* [Supplied entries]
------------------------------------------------------------

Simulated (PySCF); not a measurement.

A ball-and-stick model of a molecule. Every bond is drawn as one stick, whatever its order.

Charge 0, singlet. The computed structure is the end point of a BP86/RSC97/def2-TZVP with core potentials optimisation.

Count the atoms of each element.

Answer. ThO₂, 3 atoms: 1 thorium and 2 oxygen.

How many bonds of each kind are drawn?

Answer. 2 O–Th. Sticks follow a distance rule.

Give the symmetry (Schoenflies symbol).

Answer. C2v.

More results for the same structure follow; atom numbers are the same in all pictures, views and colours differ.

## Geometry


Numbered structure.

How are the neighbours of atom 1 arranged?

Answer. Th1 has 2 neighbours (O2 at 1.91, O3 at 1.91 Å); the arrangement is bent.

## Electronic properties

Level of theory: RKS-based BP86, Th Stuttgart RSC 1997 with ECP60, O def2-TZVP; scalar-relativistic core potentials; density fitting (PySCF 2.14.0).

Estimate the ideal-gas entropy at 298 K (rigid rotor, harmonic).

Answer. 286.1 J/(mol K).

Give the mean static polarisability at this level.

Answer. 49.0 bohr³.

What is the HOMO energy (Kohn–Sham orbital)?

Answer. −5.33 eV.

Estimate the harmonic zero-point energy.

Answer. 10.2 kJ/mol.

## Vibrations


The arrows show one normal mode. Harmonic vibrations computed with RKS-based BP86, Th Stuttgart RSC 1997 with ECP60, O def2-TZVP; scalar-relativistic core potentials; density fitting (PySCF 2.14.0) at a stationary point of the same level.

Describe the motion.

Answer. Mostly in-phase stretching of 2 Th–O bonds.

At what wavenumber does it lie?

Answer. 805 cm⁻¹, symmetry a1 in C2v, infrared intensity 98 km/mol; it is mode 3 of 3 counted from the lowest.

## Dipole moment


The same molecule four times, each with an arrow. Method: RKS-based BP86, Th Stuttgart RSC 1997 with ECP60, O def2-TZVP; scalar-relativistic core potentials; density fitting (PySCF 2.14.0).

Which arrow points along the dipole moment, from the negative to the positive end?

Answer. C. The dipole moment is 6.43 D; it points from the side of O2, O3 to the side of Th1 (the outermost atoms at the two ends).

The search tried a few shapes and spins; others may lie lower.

------------------------------------------------------------

* [Action item] Each line from the top of the records down to the one with "## Electronic properties" must be retyped exactly; include both ends and nothing else.

* [Response area]
Simulated (PySCF); not a measurement.

A ball-and-stick model of a molecule. Every bond is drawn as one stick, whatever its order.

Charge 0, singlet. The computed structure is the end point of a BP86/RSC97/def2-TZVP with core potentials optimisation.

Count the atoms of each element.

Answer. ThO₂, 3 atoms: 1 thorium and 2 oxygen.

How many bonds of each kind are drawn?

Answer. 2 O–Th. Sticks follow a distance rule.

Give the symmetry (Schoenflies symbol).

Answer. C2v.

More results for the same structure follow; atom numbers are the same in all pictures, views and colours differ.

## Geometry


Numbered structure.

How are the neighbours of atom 1 arranged?

Answer. Th1 has 2 neighbours (O2 at 1.91, O3 at 1.91 Å); the arrangement is bent.

## Electronic properties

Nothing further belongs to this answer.